AVAILABLE DATA
○ ○ ○ ○ ○ ○ ○

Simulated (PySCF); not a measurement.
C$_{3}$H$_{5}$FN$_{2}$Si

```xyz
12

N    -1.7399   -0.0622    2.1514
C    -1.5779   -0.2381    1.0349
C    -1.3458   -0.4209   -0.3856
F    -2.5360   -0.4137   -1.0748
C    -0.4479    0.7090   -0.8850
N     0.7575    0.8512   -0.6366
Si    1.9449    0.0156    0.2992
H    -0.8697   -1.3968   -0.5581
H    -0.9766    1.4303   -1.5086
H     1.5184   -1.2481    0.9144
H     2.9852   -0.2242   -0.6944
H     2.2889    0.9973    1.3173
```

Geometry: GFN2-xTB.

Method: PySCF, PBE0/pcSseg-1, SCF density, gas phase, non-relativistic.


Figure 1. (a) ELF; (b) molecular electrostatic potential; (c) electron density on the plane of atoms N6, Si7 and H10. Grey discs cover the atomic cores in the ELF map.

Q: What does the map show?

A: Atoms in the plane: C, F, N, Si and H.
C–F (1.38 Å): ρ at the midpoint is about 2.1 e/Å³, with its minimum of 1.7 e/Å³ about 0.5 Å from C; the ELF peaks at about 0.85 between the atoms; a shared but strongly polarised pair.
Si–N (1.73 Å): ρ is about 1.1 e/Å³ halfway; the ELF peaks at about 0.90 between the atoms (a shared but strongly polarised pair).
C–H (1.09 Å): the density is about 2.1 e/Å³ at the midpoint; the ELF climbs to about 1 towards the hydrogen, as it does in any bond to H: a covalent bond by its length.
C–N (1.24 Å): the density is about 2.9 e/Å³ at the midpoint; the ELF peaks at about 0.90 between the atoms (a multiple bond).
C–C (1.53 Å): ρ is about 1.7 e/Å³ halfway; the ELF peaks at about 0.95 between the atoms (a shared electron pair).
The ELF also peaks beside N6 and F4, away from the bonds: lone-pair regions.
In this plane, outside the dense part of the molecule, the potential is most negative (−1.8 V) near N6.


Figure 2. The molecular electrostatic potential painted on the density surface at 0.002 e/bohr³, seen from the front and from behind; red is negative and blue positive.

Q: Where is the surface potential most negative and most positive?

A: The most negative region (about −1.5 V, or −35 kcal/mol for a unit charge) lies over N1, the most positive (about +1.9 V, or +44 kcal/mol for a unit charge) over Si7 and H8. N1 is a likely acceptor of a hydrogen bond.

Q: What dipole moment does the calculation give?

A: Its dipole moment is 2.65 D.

○ ○ ○ ○ ○ ○ ○

TASK ITEM
Starting with the line that holds "A: Atoms in the plane: C, F, N, Si and H." and ending with the line that holds "In this plane, outside", retype every line in the data above exactly, and nothing else.

TASK RESPONSE
A: Atoms in the plane: C, F, N, Si and H.
C–F (1.38 Å): ρ at the midpoint is about 2.1 e/Å³, with its minimum of 1.7 e/Å³ about 0.5 Å from C; the ELF peaks at about 0.85 between the atoms; a shared but strongly polarised pair.
Si–N (1.73 Å): ρ is about 1.1 e/Å³ halfway; the ELF peaks at about 0.90 between the atoms (a shared but strongly polarised pair).
C–H (1.09 Å): the density is about 2.1 e/Å³ at the midpoint; the ELF climbs to about 1 towards the hydrogen, as it does in any bond to H: a covalent bond by its length.
C–N (1.24 Å): the density is about 2.9 e/Å³ at the midpoint; the ELF peaks at about 0.90 between the atoms (a multiple bond).
C–C (1.53 Å): ρ is about 1.7 e/Å³ halfway; the ELF peaks at about 0.95 between the atoms (a shared electron pair).
The ELF also peaks beside N6 and F4, away from the bonds: lone-pair regions.
In this plane, outside the dense part of the molecule, the potential is most negative (−1.8 V) near N6.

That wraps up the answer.